*WORK TASK*.
In the records below, find the line with "Question: Estimate Ansatz's values." and the line with "Answer: gap on"; return exactly those lines and every line between them.

*STUDY MATERIAL*.

———

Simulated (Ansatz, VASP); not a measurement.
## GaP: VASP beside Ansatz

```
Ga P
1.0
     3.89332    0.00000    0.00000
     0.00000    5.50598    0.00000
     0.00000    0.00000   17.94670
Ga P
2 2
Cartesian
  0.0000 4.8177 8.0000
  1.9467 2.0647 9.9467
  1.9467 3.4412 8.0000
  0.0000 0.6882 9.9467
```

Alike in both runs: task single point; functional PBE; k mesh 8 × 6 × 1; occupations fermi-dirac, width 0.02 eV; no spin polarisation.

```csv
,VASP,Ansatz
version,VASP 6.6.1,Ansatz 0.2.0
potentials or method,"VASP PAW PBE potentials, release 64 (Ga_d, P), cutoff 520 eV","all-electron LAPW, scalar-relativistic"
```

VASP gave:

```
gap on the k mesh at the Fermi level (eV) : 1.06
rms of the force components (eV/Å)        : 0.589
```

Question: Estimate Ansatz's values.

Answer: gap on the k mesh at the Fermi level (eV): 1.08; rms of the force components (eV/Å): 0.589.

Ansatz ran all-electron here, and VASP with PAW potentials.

———

*EXPECTED ANSWER*.
Question: Estimate Ansatz's values.

Answer: gap on the k mesh at the Fermi level (eV): 1.08; rms of the force components (eV/Å): 0.589.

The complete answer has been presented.